- [Required action] Transcribe the listing below from its opening line up to and including the line that contains "- Spin: not polarised"; reproduce nothing else.

···

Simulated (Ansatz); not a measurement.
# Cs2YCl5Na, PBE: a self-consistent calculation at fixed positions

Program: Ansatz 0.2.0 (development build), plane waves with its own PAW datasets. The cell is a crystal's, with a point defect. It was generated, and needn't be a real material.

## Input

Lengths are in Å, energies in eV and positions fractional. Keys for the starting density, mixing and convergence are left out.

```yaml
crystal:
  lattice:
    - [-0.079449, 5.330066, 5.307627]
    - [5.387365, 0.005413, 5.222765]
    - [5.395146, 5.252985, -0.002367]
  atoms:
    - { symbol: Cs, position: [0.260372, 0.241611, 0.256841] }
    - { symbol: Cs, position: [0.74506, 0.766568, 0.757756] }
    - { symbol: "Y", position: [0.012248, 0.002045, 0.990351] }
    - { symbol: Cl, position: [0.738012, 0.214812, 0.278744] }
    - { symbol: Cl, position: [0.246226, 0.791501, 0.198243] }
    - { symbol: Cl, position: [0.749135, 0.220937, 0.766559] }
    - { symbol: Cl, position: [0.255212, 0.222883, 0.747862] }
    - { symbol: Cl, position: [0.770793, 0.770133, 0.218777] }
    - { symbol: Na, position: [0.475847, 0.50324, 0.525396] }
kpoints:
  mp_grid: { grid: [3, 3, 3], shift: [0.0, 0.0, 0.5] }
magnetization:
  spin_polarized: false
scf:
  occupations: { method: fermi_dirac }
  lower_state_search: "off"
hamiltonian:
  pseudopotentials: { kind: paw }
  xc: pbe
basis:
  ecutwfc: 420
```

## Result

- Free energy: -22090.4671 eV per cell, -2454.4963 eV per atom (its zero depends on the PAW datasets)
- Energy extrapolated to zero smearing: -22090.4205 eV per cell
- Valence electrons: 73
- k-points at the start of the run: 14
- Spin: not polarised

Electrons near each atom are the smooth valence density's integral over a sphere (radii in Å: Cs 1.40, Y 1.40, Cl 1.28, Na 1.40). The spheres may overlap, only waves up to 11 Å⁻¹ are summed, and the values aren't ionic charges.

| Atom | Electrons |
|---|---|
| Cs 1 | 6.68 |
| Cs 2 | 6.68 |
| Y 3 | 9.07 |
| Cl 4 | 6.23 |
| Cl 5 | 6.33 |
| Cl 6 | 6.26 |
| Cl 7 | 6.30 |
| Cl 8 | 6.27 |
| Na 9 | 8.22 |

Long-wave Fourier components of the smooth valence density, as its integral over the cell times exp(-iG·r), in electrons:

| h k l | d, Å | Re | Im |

···

- [Solution]
Simulated (Ansatz); not a measurement.
# Cs2YCl5Na, PBE: a self-consistent calculation at fixed positions

Program: Ansatz 0.2.0 (development build), plane waves with its own PAW datasets. The cell is a crystal's, with a point defect. It was generated, and needn't be a real material.

## Input

Lengths are in Å, energies in eV and positions fractional. Keys for the starting density, mixing and convergence are left out.

```yaml
crystal:
  lattice:
    - [-0.079449, 5.330066, 5.307627]
    - [5.387365, 0.005413, 5.222765]
    - [5.395146, 5.252985, -0.002367]
  atoms:
    - { symbol: Cs, position: [0.260372, 0.241611, 0.256841] }
    - { symbol: Cs, position: [0.74506, 0.766568, 0.757756] }
    - { symbol: "Y", position: [0.012248, 0.002045, 0.990351] }
    - { symbol: Cl, position: [0.738012, 0.214812, 0.278744] }
    - { symbol: Cl, position: [0.246226, 0.791501, 0.198243] }
    - { symbol: Cl, position: [0.749135, 0.220937, 0.766559] }
    - { symbol: Cl, position: [0.255212, 0.222883, 0.747862] }
    - { symbol: Cl, position: [0.770793, 0.770133, 0.218777] }
    - { symbol: Na, position: [0.475847, 0.50324, 0.525396] }
kpoints:
  mp_grid: { grid: [3, 3, 3], shift: [0.0, 0.0, 0.5] }
magnetization:
  spin_polarized: false
scf:
  occupations: { method: fermi_dirac }
  lower_state_search: "off"
hamiltonian:
  pseudopotentials: { kind: paw }
  xc: pbe
basis:
  ecutwfc: 420
```

## Result

- Free energy: -22090.4671 eV per cell, -2454.4963 eV per atom (its zero depends on the PAW datasets)
- Energy extrapolated to zero smearing: -22090.4205 eV per cell
- Valence electrons: 73
- k-points at the start of the run: 14
- Spin: not polarised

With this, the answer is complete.